Brief.
Exactly as they appear below, repeat the lines from the one with "## Two plane-wave programs on SiO2" through the one with "VASP | Ansatz |", and no others.

────────────────
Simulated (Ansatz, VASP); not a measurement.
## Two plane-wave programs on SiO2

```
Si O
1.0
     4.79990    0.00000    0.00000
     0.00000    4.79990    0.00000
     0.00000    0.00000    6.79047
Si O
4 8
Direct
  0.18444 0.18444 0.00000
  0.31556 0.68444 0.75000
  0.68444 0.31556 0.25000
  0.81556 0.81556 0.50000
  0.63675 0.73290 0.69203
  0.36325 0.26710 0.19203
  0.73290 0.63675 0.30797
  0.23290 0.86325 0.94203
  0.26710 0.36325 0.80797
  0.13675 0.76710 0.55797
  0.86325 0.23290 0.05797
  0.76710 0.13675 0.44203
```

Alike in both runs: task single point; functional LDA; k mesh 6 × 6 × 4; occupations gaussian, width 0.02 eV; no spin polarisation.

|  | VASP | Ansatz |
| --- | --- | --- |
────────────────

Written reply.
## Two plane-wave programs on SiO2

```
Si O
1.0
     4.79990    0.00000    0.00000
     0.00000    4.79990    0.00000
     0.00000    0.00000    6.79047
Si O
4 8
Direct
  0.18444 0.18444 0.00000
  0.31556 0.68444 0.75000
  0.68444 0.31556 0.25000
  0.81556 0.81556 0.50000
  0.63675 0.73290 0.69203
  0.36325 0.26710 0.19203
  0.73290 0.63675 0.30797
  0.23290 0.86325 0.94203
  0.26710 0.36325 0.80797
  0.13675 0.76710 0.55797
  0.86325 0.23290 0.05797
  0.76710 0.13675 0.44203
```

Alike in both runs: task single point; functional LDA; k mesh 6 × 6 × 4; occupations gaussian, width 0.02 eV; no spin polarisation.

|  | VASP | Ansatz |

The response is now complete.